____________

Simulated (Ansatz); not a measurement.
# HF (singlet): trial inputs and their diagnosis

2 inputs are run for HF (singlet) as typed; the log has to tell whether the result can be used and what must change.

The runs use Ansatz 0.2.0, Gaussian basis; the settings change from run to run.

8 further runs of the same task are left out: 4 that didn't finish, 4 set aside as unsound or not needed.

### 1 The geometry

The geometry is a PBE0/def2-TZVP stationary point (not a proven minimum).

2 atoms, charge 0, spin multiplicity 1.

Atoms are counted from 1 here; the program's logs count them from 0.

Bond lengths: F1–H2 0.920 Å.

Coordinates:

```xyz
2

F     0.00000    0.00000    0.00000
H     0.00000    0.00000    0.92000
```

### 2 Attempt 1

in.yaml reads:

____________

--- EXERCISE ---
Print the listing in full, exactly as given.

--- WRITTEN ANSWER ---
Simulated (Ansatz); not a measurement.
# HF (singlet): trial inputs and their diagnosis

2 inputs are run for HF (singlet) as typed; the log has to tell whether the result can be used and what must change.

The runs use Ansatz 0.2.0, Gaussian basis; the settings change from run to run.

8 further runs of the same task are left out: 4 that didn't finish, 4 set aside as unsound or not needed.

### 1 The geometry

The geometry is a PBE0/def2-TZVP stationary point (not a proven minimum).

2 atoms, charge 0, spin multiplicity 1.

Atoms are counted from 1 here; the program's logs count them from 0.

Bond lengths: F1–H2 0.920 Å.

Coordinates:

```xyz
2

F     0.00000    0.00000    0.00000
H     0.00000    0.00000    0.92000
```

### 2 Attempt 1

in.yaml reads:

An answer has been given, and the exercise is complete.